Each line of the listing needs to be given again exactly.

★ ★ ★ ★
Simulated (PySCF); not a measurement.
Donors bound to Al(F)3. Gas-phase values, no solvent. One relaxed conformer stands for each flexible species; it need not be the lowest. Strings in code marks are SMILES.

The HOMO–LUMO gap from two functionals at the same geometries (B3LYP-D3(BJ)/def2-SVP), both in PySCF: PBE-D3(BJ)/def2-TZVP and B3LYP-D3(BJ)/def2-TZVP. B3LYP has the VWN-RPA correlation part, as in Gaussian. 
★ ★ ★ ★

▶ **Your response**:
Simulated (PySCF); not a measurement.
Donors bound to Al(F)3. Gas-phase values, no solvent. One relaxed conformer stands for each flexible species; it need not be the lowest. Strings in code marks are SMILES.

The HOMO–LUMO gap from two functionals at the same geometries (B3LYP-D3(BJ)/def2-SVP), both in PySCF: PBE-D3(BJ)/def2-TZVP and B3LYP-D3(BJ)/def2-TZVP. B3LYP has the VWN-RPA correlation part, as in Gaussian. 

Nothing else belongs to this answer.